*** Opening Data extracts ***

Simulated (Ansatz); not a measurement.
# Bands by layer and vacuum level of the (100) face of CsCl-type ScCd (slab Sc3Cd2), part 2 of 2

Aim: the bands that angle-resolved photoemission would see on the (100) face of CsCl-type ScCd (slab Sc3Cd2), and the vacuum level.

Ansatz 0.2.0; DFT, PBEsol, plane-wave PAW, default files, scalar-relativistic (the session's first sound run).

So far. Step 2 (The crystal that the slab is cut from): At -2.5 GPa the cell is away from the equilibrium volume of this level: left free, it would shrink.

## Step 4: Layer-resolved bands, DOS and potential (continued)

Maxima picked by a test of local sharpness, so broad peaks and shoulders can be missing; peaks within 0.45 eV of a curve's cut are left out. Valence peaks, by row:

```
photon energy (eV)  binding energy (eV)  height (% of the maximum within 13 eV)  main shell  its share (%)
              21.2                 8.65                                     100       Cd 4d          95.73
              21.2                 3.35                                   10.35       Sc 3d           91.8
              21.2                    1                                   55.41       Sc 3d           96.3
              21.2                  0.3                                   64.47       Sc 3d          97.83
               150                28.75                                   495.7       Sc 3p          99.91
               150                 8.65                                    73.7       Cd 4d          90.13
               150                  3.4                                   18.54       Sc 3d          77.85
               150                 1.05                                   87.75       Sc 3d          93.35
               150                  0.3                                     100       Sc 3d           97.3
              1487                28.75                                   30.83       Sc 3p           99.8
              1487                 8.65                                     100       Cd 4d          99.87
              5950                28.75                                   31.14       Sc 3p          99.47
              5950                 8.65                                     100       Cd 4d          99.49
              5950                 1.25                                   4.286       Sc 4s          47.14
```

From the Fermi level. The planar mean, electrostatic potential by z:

*** Closing Data extracts ***

**Brief:** Here the job is to output the lines from the start of the material through the line with "## Step 4: Layer-resolved", inclusive, exactly and with nothing else.

**Exercise response:**
Simulated (Ansatz); not a measurement.
# Bands by layer and vacuum level of the (100) face of CsCl-type ScCd (slab Sc3Cd2), part 2 of 2

Aim: the bands that angle-resolved photoemission would see on the (100) face of CsCl-type ScCd (slab Sc3Cd2), and the vacuum level.

Ansatz 0.2.0; DFT, PBEsol, plane-wave PAW, default files, scalar-relativistic (the session's first sound run).

So far. Step 2 (The crystal that the slab is cut from): At -2.5 GPa the cell is away from the equilibrium volume of this level: left free, it would shrink.

## Step 4: Layer-resolved bands, DOS and potential (continued)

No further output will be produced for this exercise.